* [Exercise] Print out each record, keeping it identical to the original.

* [Raw data]
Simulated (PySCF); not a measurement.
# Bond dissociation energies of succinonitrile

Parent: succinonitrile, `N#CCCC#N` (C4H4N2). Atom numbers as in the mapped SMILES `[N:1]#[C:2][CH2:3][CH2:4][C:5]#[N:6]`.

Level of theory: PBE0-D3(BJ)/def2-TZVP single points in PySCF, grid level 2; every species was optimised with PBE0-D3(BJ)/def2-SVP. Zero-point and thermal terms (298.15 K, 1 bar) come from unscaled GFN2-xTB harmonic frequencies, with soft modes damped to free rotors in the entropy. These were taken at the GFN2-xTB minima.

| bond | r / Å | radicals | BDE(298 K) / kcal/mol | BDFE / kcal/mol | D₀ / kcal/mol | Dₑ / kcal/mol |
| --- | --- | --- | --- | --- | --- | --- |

* [Response area]
Simulated (PySCF); not a measurement.
# Bond dissociation energies of succinonitrile

Parent: succinonitrile, `N#CCCC#N` (C4H4N2). Atom numbers as in the mapped SMILES `[N:1]#[C:2][CH2:3][CH2:4][C:5]#[N:6]`.

Level of theory: PBE0-D3(BJ)/def2-TZVP single points in PySCF, grid level 2; every species was optimised with PBE0-D3(BJ)/def2-SVP. Zero-point and thermal terms (298.15 K, 1 bar) come from unscaled GFN2-xTB harmonic frequencies, with soft modes damped to free rotors in the entropy. These were taken at the GFN2-xTB minima.

| bond | r / Å | radicals | BDE(298 K) / kcal/mol | BDFE / kcal/mol | D₀ / kcal/mol | Dₑ / kcal/mol |
| --- | --- | --- | --- | --- | --- | --- |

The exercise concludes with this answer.